────────

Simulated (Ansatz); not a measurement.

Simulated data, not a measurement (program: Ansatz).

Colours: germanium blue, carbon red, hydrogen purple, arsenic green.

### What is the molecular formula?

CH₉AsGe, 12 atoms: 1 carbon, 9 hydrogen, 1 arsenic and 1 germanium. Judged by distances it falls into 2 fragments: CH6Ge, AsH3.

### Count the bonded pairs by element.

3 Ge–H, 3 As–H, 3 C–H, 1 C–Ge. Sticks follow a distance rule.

────────

▶ _Work task_
Every line of the material is to be set down again verbatim.

▶ _Your response_
Simulated (Ansatz); not a measurement.

Simulated data, not a measurement (program: Ansatz).

Colours: germanium blue, carbon red, hydrogen purple, arsenic green.

### What is the molecular formula?

CH₉AsGe, 12 atoms: 1 carbon, 9 hydrogen, 1 arsenic and 1 germanium. Judged by distances it falls into 2 fragments: CH6Ge, AsH3.

### Count the bonded pairs by element.

3 Ge–H, 3 As–H, 3 C–H, 1 C–Ge. Sticks follow a distance rule.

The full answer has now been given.